* Assignment *
Each line from the beginning of the entries below through the line that includes "Q: And the Drude plasma energy along x?" must be returned exactly as given.

┄┄┄┄┄┄

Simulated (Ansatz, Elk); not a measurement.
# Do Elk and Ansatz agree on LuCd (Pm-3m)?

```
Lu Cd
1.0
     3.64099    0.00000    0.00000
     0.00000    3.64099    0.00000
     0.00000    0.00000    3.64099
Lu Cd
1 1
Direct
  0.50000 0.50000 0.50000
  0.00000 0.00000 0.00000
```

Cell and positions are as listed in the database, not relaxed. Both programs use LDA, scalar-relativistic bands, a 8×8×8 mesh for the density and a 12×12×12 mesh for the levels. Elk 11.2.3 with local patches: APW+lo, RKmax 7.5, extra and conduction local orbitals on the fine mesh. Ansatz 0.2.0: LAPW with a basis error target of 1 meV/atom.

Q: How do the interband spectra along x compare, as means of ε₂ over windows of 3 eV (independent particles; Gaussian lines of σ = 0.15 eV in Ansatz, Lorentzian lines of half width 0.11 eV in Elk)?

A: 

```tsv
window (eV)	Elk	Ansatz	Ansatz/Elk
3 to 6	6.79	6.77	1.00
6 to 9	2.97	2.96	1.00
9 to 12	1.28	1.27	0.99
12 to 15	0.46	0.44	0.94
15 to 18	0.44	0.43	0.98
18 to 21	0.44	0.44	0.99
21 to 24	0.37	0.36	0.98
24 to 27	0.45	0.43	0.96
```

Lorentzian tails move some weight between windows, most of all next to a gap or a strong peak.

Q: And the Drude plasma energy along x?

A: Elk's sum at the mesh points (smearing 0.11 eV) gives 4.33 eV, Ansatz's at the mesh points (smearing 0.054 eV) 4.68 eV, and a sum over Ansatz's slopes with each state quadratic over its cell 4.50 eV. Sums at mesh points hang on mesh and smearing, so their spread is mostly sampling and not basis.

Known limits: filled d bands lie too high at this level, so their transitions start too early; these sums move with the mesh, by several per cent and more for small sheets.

┄┄┄┄┄┄

* Solution *
Simulated (Ansatz, Elk); not a measurement.
# Do Elk and Ansatz agree on LuCd (Pm-3m)?

```
Lu Cd
1.0
     3.64099    0.00000    0.00000
     0.00000    3.64099    0.00000
     0.00000    0.00000    3.64099
Lu Cd
1 1
Direct
  0.50000 0.50000 0.50000
  0.00000 0.00000 0.00000
```

Cell and positions are as listed in the database, not relaxed. Both programs use LDA, scalar-relativistic bands, a 8×8×8 mesh for the density and a 12×12×12 mesh for the levels. Elk 11.2.3 with local patches: APW+lo, RKmax 7.5, extra and conduction local orbitals on the fine mesh. Ansatz 0.2.0: LAPW with a basis error target of 1 meV/atom.

Q: How do the interband spectra along x compare, as means of ε₂ over windows of 3 eV (independent particles; Gaussian lines of σ = 0.15 eV in Ansatz, Lorentzian lines of half width 0.11 eV in Elk)?

A: 

```tsv
window (eV)	Elk	Ansatz	Ansatz/Elk
3 to 6	6.79	6.77	1.00
6 to 9	2.97	2.96	1.00
9 to 12	1.28	1.27	0.99
12 to 15	0.46	0.44	0.94
15 to 18	0.44	0.43	0.98
18 to 21	0.44	0.44	0.99
21 to 24	0.37	0.36	0.98
24 to 27	0.45	0.43	0.96
```

Lorentzian tails move some weight between windows, most of all next to a gap or a strong peak.

Q: And the Drude plasma energy along x?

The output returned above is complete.